━━━━━━━━━━━━━━━━

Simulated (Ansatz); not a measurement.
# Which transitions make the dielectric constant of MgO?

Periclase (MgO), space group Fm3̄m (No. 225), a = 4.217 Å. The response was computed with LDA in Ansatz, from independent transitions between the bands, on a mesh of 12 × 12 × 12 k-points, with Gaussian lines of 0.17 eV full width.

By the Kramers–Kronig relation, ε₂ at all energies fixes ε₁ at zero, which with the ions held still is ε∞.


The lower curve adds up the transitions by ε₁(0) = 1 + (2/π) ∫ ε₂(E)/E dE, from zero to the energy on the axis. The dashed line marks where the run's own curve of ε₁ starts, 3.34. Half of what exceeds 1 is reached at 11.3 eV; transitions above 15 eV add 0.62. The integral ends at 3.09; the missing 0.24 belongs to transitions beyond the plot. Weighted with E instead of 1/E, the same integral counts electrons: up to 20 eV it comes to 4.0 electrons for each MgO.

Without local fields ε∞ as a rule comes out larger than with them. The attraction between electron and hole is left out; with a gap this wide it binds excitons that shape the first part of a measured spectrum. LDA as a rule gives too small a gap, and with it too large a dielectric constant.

━━━━━━━━━━━━━━━━

▶ Task item
Begin at the line that has "# Which transitions" in the entries above; stop after the line that has "Periclase (MgO), space". Transcribe exactly those lines and no others.

▶ Answer area
# Which transitions make the dielectric constant of MgO?

Periclase (MgO), space group Fm3̄m (No. 225), a = 4.217 Å. The response was computed with LDA in Ansatz, from independent transitions between the bands, on a mesh of 12 × 12 × 12 k-points, with Gaussian lines of 0.17 eV full width.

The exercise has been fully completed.